......

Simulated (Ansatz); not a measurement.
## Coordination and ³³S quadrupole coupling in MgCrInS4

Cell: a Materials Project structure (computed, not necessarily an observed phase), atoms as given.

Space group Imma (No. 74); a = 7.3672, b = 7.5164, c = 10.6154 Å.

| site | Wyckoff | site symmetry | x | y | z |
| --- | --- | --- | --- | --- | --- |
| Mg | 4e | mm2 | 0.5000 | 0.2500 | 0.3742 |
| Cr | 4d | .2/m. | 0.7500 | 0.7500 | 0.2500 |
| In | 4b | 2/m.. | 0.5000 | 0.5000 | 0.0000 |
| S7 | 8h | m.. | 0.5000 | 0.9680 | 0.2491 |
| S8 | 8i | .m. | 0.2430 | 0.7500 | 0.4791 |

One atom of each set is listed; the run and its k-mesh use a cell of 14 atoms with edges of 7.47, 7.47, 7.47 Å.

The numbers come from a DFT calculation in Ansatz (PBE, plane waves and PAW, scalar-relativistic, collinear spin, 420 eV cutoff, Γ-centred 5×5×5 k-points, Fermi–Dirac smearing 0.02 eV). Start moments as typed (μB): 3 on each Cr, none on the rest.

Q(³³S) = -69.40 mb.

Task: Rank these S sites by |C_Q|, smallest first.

......

* _ACTIVITY_
Output each line of the records above exactly.

* _PROBLEM SOLUTION_
Simulated (Ansatz); not a measurement.
## Coordination and ³³S quadrupole coupling in MgCrInS4

Cell: a Materials Project structure (computed, not necessarily an observed phase), atoms as given.

Space group Imma (No. 74); a = 7.3672, b = 7.5164, c = 10.6154 Å.

| site | Wyckoff | site symmetry | x | y | z |
| --- | --- | --- | --- | --- | --- |
| Mg | 4e | mm2 | 0.5000 | 0.2500 | 0.3742 |
| Cr | 4d | .2/m. | 0.7500 | 0.7500 | 0.2500 |
| In | 4b | 2/m.. | 0.5000 | 0.5000 | 0.0000 |
| S7 | 8h | m.. | 0.5000 | 0.9680 | 0.2491 |
| S8 | 8i | .m. | 0.2430 | 0.7500 | 0.4791 |

One atom of each set is listed; the run and its k-mesh use a cell of 14 atoms with edges of 7.47, 7.47, 7.47 Å.

The numbers come from a DFT calculation in Ansatz (PBE, plane waves and PAW, scalar-relativistic, collinear spin, 420 eV cutoff, Γ-centred 5×5×5 k-points, Fermi–Dirac smearing 0.02 eV). Start moments as typed (μB): 3 on each Cr, none on the rest.

Q(³³S) = -69.40 mb.

Task: Rank these S sites by |C_Q|, smallest first.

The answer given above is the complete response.